TASK ITEM
Read the data and repeat it in full, exactly.

*** Opening of INFORMATION SHOWN ***
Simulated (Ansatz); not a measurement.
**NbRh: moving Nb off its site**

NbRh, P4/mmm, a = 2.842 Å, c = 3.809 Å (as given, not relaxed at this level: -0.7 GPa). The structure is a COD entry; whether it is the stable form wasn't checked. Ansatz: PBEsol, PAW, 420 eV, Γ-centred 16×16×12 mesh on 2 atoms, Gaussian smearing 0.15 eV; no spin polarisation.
*** Close of INFORMATION SHOWN ***

WRITTEN RESPONSE
Simulated (Ansatz); not a measurement.
**NbRh: moving Nb off its site**

NbRh, P4/mmm, a = 2.842 Å, c = 3.809 Å (as given, not relaxed at this level: -0.7 GPa). The structure is a COD entry; whether it is the stable form wasn't checked. Ansatz: PBEsol, PAW, 420 eV, Γ-centred 16×16×12 mesh on 2 atoms, Gaussian smearing 0.15 eV; no spin polarisation.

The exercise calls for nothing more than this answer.